*** GIVEN ENTRIES Section Begins ***
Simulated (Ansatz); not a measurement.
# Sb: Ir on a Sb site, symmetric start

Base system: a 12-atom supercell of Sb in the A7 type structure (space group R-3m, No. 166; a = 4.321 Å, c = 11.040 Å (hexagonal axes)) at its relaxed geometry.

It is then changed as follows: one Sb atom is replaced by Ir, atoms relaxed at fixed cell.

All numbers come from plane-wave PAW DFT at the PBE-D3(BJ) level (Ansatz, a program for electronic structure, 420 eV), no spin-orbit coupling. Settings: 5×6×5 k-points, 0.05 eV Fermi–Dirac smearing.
*** GIVEN ENTRIES Section Ends ***

■ **WORK INSTRUCTION**
Every single line of the data above must be set down again exactly.

■ **WRITTEN RESPONSE**
Simulated (Ansatz); not a measurement.
# Sb: Ir on a Sb site, symmetric start

Base system: a 12-atom supercell of Sb in the A7 type structure (space group R-3m, No. 166; a = 4.321 Å, c = 11.040 Å (hexagonal axes)) at its relaxed geometry.

It is then changed as follows: one Sb atom is replaced by Ir, atoms relaxed at fixed cell.

All numbers come from plane-wave PAW DFT at the PBE-D3(BJ) level (Ansatz, a program for electronic structure, 420 eV), no spin-orbit coupling. Settings: 5×6×5 k-points, 0.05 eV Fermi–Dirac smearing.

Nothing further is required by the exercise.